•••
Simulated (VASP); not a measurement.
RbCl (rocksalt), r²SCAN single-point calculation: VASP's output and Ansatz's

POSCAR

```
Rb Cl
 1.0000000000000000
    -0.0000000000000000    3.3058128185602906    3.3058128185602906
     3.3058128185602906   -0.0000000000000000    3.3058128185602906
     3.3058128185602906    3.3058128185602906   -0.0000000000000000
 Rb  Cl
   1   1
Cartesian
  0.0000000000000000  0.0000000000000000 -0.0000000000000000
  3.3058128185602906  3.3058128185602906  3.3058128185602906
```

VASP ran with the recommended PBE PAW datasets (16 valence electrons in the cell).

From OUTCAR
•••

__ASSIGNED TASK__: Every line of the material above should be set down again exactly.

__WRITTEN SOLUTION__:
Simulated (VASP); not a measurement.
RbCl (rocksalt), r²SCAN single-point calculation: VASP's output and Ansatz's

POSCAR

```
Rb Cl
 1.0000000000000000
    -0.0000000000000000    3.3058128185602906    3.3058128185602906
     3.3058128185602906   -0.0000000000000000    3.3058128185602906
     3.3058128185602906    3.3058128185602906   -0.0000000000000000
 Rb  Cl
   1   1
Cartesian
  0.0000000000000000  0.0000000000000000 -0.0000000000000000
  3.3058128185602906  3.3058128185602906  3.3058128185602906
```

VASP ran with the recommended PBE PAW datasets (16 valence electrons in the cell).

From OUTCAR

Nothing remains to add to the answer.